====

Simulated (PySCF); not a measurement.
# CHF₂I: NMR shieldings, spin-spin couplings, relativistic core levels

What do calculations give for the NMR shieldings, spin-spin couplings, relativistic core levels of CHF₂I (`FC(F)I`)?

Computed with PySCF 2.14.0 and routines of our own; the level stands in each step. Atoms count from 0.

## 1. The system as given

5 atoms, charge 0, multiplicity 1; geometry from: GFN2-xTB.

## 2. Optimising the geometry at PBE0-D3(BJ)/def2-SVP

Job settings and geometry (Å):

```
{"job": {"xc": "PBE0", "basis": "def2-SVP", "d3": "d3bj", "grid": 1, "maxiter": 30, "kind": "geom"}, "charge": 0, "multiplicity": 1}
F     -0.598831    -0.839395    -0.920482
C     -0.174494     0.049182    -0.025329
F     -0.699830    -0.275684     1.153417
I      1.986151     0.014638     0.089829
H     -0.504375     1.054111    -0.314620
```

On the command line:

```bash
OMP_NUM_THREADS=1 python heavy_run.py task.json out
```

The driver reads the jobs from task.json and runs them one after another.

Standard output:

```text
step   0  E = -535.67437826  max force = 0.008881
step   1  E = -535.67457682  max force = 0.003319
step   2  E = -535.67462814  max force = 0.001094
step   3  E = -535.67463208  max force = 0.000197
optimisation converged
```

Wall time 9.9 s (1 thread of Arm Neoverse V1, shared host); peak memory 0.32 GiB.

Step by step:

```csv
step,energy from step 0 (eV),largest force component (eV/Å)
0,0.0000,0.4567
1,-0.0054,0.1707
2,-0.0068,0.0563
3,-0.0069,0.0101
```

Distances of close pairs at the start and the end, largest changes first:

====

Whatever the number of entries above, each one is to be copied exactly.

Reply:
Simulated (PySCF); not a measurement.
# CHF₂I: NMR shieldings, spin-spin couplings, relativistic core levels

What do calculations give for the NMR shieldings, spin-spin couplings, relativistic core levels of CHF₂I (`FC(F)I`)?

Computed with PySCF 2.14.0 and routines of our own; the level stands in each step. Atoms count from 0.

## 1. The system as given

5 atoms, charge 0, multiplicity 1; geometry from: GFN2-xTB.

## 2. Optimising the geometry at PBE0-D3(BJ)/def2-SVP

Job settings and geometry (Å):

```
{"job": {"xc": "PBE0", "basis": "def2-SVP", "d3": "d3bj", "grid": 1, "maxiter": 30, "kind": "geom"}, "charge": 0, "multiplicity": 1}
F     -0.598831    -0.839395    -0.920482
C     -0.174494     0.049182    -0.025329
F     -0.699830    -0.275684     1.153417
I      1.986151     0.014638     0.089829
H     -0.504375     1.054111    -0.314620
```

On the command line:

```bash
OMP_NUM_THREADS=1 python heavy_run.py task.json out
```

The driver reads the jobs from task.json and runs them one after another.

Standard output:

```text
step   0  E = -535.67437826  max force = 0.008881
step   1  E = -535.67457682  max force = 0.003319
step   2  E = -535.67462814  max force = 0.001094
step   3  E = -535.67463208  max force = 0.000197
optimisation converged
```

Wall time 9.9 s (1 thread of Arm Neoverse V1, shared host); peak memory 0.32 GiB.

Step by step:

```csv
step,energy from step 0 (eV),largest force component (eV/Å)
0,0.0000,0.4567
1,-0.0054,0.1707
2,-0.0068,0.0563
3,-0.0069,0.0101
```

Distances of close pairs at the start and the end, largest changes first:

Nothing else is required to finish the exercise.